GIVEN INFORMATION:
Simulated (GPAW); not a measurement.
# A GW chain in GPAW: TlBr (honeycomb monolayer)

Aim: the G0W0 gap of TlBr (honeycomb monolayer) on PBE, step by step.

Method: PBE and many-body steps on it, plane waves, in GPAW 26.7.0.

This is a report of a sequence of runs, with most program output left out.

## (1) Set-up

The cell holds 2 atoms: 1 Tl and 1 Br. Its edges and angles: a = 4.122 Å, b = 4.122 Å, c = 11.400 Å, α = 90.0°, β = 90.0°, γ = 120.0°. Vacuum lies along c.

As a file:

WORK INSTRUCTION: So that nothing is lost, return the listing exactly and completely.

WRITTEN RESPONSE:
Simulated (GPAW); not a measurement.
# A GW chain in GPAW: TlBr (honeycomb monolayer)

Aim: the G0W0 gap of TlBr (honeycomb monolayer) on PBE, step by step.

Method: PBE and many-body steps on it, plane waves, in GPAW 26.7.0.

This is a report of a sequence of runs, with most program output left out.

## (1) Set-up

The cell holds 2 atoms: 1 Tl and 1 Br. Its edges and angles: a = 4.122 Å, b = 4.122 Å, c = 11.400 Å, α = 90.0°, β = 90.0°, γ = 120.0°. Vacuum lies along c.

As a file:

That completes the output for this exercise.